- _Dataset entries_
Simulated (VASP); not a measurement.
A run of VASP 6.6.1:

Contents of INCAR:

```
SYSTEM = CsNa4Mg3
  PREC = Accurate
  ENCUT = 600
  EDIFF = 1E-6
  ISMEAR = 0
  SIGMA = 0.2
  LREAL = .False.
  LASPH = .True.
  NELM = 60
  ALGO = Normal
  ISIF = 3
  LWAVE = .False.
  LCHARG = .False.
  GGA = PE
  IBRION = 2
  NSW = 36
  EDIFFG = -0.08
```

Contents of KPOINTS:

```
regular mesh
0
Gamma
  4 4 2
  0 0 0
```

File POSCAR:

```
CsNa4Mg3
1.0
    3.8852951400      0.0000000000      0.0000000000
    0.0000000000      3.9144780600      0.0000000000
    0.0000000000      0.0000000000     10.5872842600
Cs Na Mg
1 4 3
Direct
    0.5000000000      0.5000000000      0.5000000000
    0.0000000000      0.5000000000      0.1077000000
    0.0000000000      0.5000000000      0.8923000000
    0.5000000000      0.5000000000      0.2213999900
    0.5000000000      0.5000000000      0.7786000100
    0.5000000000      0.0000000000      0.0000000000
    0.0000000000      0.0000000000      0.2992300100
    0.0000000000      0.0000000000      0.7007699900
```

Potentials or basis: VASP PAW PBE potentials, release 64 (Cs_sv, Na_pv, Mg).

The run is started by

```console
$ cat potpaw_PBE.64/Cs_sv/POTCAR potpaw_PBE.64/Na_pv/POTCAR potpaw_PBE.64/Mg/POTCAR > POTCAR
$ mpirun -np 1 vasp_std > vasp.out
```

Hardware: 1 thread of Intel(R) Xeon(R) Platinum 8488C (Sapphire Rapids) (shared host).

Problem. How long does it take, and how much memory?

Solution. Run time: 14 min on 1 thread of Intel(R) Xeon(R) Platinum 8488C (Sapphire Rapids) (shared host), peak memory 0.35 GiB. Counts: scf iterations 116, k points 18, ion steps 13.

- _Assignment_
Quote the listing above, but only from the line that shows "Hardware: 1 thread" through the line that shows "Problem. How long".

- _Response box_
Hardware: 1 thread of Intel(R) Xeon(R) Platinum 8488C (Sapphire Rapids) (shared host).

Problem. How long does it take, and how much memory?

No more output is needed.